Action item:
Write out the full listing below exactly as given.

··· Entries shown ···
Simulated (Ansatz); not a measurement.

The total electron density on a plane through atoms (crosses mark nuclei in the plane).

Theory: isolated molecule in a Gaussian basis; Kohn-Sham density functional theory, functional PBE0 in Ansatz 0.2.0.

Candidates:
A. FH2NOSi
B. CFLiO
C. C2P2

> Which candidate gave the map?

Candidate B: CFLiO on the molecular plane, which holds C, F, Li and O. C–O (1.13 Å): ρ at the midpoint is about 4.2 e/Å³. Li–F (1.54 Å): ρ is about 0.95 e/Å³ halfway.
···

Solution:
Simulated (Ansatz); not a measurement.

The total electron density on a plane through atoms (crosses mark nuclei in the plane).

Theory: isolated molecule in a Gaussian basis; Kohn-Sham density functional theory, functional PBE0 in Ansatz 0.2.0.

Candidates:
A. FH2NOSi
B. CFLiO
C. C2P2

> Which candidate gave the map?

Candidate B: CFLiO on the molecular plane, which holds C, F, Li and O. C–O (1.13 Å): ρ at the midpoint is about 4.2 e/Å³. Li–F (1.54 Å): ρ is about 0.95 e/Å³ halfway.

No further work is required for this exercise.